**Assigned task**
Type out each entry exactly.

**Information**
────────────────
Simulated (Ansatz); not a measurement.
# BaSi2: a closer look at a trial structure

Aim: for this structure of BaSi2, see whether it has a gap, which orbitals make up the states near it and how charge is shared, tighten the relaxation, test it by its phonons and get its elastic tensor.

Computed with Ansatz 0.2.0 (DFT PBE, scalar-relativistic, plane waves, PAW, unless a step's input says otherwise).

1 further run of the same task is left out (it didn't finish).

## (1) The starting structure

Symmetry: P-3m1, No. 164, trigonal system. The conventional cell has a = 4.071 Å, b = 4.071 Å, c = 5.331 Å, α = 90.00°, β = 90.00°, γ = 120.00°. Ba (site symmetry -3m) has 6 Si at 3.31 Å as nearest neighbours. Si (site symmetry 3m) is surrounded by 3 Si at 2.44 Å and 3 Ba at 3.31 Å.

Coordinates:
────────────────

**Answer area**
Simulated (Ansatz); not a measurement.
# BaSi2: a closer look at a trial structure

Aim: for this structure of BaSi2, see whether it has a gap, which orbitals make up the states near it and how charge is shared, tighten the relaxation, test it by its phonons and get its elastic tensor.

Computed with Ansatz 0.2.0 (DFT PBE, scalar-relativistic, plane waves, PAW, unless a step's input says otherwise).

1 further run of the same task is left out (it didn't finish).

## (1) The starting structure

Symmetry: P-3m1, No. 164, trigonal system. The conventional cell has a = 4.071 Å, b = 4.071 Å, c = 5.331 Å, α = 90.00°, β = 90.00°, γ = 120.00°. Ba (site symmetry -3m) has 6 Si at 3.31 Å as nearest neighbours. Si (site symmetry 3m) is surrounded by 3 Si at 2.44 Å and 3 Ba at 3.31 Å.

Coordinates:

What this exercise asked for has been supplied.